» **Work item**:
Starting at the top of the entries, restate word for word each line up to and including the one with "Dipole correction: no".

————
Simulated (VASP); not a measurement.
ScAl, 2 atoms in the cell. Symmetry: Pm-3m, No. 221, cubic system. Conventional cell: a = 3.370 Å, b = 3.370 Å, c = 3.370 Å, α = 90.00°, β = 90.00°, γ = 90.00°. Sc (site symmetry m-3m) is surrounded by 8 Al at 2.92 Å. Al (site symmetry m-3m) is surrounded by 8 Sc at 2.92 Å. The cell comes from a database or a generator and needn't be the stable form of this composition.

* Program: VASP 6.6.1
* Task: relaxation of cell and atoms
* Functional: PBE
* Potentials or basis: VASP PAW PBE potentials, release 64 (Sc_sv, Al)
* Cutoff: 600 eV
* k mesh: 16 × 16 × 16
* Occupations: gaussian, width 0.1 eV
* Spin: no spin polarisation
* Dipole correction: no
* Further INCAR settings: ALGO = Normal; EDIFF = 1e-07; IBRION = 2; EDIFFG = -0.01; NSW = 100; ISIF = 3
————

» **Response area**:
Simulated (VASP); not a measurement.
ScAl, 2 atoms in the cell. Symmetry: Pm-3m, No. 221, cubic system. Conventional cell: a = 3.370 Å, b = 3.370 Å, c = 3.370 Å, α = 90.00°, β = 90.00°, γ = 90.00°. Sc (site symmetry m-3m) is surrounded by 8 Al at 2.92 Å. Al (site symmetry m-3m) is surrounded by 8 Sc at 2.92 Å. The cell comes from a database or a generator and needn't be the stable form of this composition.

* Program: VASP 6.6.1
* Task: relaxation of cell and atoms
* Functional: PBE
* Potentials or basis: VASP PAW PBE potentials, release 64 (Sc_sv, Al)
* Cutoff: 600 eV
* k mesh: 16 × 16 × 16
* Occupations: gaussian, width 0.1 eV
* Spin: no spin polarisation
* Dipole correction: no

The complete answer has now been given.